▸ Data records
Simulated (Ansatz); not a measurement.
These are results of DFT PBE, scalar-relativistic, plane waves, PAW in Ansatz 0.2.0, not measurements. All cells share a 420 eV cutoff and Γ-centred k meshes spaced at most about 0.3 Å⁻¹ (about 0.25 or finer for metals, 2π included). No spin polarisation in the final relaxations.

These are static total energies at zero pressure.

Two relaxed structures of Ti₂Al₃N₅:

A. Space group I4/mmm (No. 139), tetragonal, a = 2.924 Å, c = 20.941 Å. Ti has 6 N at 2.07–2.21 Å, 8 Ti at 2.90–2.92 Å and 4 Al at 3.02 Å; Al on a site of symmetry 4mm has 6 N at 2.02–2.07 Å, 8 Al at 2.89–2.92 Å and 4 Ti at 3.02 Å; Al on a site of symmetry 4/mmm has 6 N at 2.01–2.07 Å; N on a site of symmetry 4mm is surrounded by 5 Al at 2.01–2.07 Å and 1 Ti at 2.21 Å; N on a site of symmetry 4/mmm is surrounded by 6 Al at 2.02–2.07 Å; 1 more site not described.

▸ Requirement
Print only these lines, please. They run from the start of the entries above to the line containing "Two relaxed structures", both ends included, and must match exactly.

▸ Exercise output
Simulated (Ansatz); not a measurement.
These are results of DFT PBE, scalar-relativistic, plane waves, PAW in Ansatz 0.2.0, not measurements. All cells share a 420 eV cutoff and Γ-centred k meshes spaced at most about 0.3 Å⁻¹ (about 0.25 or finer for metals, 2π included). No spin polarisation in the final relaxations.

These are static total energies at zero pressure.

Two relaxed structures of Ti₂Al₃N₅:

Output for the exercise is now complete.